> [Requirement] Your reply should consist of the listing, copied exactly.

========
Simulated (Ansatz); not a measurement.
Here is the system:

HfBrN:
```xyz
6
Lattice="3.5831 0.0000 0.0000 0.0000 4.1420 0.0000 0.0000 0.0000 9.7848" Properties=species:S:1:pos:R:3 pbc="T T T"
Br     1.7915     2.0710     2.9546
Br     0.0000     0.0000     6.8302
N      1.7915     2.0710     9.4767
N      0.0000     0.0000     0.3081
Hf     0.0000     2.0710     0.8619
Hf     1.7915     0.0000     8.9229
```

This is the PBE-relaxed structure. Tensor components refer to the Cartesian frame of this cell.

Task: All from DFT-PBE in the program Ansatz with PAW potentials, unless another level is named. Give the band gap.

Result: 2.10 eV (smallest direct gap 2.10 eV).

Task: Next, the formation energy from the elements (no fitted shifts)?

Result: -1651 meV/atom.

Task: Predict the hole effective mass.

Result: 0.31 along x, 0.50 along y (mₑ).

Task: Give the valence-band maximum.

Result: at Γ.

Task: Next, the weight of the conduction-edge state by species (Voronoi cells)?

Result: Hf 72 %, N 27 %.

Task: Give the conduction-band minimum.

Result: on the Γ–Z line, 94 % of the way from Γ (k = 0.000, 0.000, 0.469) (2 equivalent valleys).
========

> [Exercise response]
Simulated (Ansatz); not a measurement.
Here is the system:

HfBrN:
```xyz
6
Lattice="3.5831 0.0000 0.0000 0.0000 4.1420 0.0000 0.0000 0.0000 9.7848" Properties=species:S:1:pos:R:3 pbc="T T T"
Br     1.7915     2.0710     2.9546
Br     0.0000     0.0000     6.8302
N      1.7915     2.0710     9.4767
N      0.0000     0.0000     0.3081
Hf     0.0000     2.0710     0.8619
Hf     1.7915     0.0000     8.9229
```

This is the PBE-relaxed structure. Tensor components refer to the Cartesian frame of this cell.

Task: All from DFT-PBE in the program Ansatz with PAW potentials, unless another level is named. Give the band gap.

Result: 2.10 eV (smallest direct gap 2.10 eV).

Task: Next, the formation energy from the elements (no fitted shifts)?

Result: -1651 meV/atom.

Task: Predict the hole effective mass.

Result: 0.31 along x, 0.50 along y (mₑ).

Task: Give the valence-band maximum.

Result: at Γ.

Task: Next, the weight of the conduction-edge state by species (Voronoi cells)?

Result: Hf 72 %, N 27 %.

Task: Give the conduction-band minimum.

Result: on the Γ–Z line, 94 % of the way from Γ (k = 0.000, 0.000, 0.469) (2 equivalent valleys).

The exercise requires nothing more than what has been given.